Work instruction:
Write out the entire listing exactly, so that each line matches the original.

Data for review:
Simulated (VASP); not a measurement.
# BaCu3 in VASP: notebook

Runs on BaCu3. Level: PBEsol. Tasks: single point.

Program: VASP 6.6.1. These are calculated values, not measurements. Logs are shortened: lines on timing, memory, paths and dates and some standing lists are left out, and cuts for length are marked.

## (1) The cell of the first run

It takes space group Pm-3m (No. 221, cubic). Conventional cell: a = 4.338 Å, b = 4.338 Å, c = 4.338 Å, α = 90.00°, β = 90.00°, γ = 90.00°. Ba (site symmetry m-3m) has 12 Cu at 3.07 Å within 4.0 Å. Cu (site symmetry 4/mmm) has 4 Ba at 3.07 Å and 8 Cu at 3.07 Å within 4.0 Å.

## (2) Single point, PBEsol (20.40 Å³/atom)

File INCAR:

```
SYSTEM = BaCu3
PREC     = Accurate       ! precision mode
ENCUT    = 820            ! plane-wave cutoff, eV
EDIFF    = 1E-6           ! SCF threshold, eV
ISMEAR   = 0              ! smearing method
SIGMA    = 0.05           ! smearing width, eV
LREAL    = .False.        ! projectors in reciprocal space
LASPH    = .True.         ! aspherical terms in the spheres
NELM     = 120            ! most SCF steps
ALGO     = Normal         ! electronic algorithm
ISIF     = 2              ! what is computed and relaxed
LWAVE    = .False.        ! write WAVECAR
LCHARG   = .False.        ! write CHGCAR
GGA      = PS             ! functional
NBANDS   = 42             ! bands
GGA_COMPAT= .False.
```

Answer area:
Simulated (VASP); not a measurement.
# BaCu3 in VASP: notebook

Runs on BaCu3. Level: PBEsol. Tasks: single point.

Program: VASP 6.6.1. These are calculated values, not measurements. Logs are shortened: lines on timing, memory, paths and dates and some standing lists are left out, and cuts for length are marked.

## (1) The cell of the first run

It takes space group Pm-3m (No. 221, cubic). Conventional cell: a = 4.338 Å, b = 4.338 Å, c = 4.338 Å, α = 90.00°, β = 90.00°, γ = 90.00°. Ba (site symmetry m-3m) has 12 Cu at 3.07 Å within 4.0 Å. Cu (site symmetry 4/mmm) has 4 Ba at 3.07 Å and 8 Cu at 3.07 Å within 4.0 Å.

## (2) Single point, PBEsol (20.40 Å³/atom)

File INCAR:

```
SYSTEM = BaCu3
PREC     = Accurate       ! precision mode
ENCUT    = 820            ! plane-wave cutoff, eV
EDIFF    = 1E-6           ! SCF threshold, eV
ISMEAR   = 0              ! smearing method
SIGMA    = 0.05           ! smearing width, eV
LREAL    = .False.        ! projectors in reciprocal space
LASPH    = .True.         ! aspherical terms in the spheres
NELM     = 120            ! most SCF steps
ALGO     = Normal         ! electronic algorithm
ISIF     = 2              ! what is computed and relaxed
LWAVE    = .False.        ! write WAVECAR
LCHARG   = .False.        ! write CHGCAR
GGA      = PS             ! functional
NBANDS   = 42             ! bands
GGA_COMPAT= .False.
```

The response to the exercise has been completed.